> [Required action]
Set down the lines of the data exactly, starting at the first and stopping after the line containing "Ligand exchange: C2H3ClO".

> [Record set]
★ ★ ★ ★ ★ ★ ★

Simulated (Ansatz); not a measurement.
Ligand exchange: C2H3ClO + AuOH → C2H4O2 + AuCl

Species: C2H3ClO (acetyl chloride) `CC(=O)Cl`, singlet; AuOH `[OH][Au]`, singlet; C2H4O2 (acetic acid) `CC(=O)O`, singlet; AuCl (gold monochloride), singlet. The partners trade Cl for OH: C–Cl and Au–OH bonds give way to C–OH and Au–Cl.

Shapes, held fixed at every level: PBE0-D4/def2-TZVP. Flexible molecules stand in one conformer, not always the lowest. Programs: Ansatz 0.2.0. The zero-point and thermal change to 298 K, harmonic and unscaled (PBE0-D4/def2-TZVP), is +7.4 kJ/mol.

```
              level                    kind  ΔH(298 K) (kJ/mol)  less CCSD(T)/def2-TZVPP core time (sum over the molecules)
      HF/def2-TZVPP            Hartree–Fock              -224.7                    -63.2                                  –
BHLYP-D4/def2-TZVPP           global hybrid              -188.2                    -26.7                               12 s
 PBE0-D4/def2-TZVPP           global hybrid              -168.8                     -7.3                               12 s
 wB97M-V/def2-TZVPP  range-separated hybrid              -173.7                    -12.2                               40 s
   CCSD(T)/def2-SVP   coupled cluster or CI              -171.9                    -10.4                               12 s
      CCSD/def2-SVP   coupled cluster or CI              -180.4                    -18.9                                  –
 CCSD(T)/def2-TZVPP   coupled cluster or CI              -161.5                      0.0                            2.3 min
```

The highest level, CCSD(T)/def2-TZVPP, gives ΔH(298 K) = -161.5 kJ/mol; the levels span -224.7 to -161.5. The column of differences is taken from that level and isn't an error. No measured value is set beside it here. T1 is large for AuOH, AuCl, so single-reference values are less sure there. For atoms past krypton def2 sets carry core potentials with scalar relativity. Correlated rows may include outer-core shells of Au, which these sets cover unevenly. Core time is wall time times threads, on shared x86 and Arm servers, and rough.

★ ★ ★ ★ ★ ★ ★

> [Answer section]
Simulated (Ansatz); not a measurement.
Ligand exchange: C2H3ClO + AuOH → C2H4O2 + AuCl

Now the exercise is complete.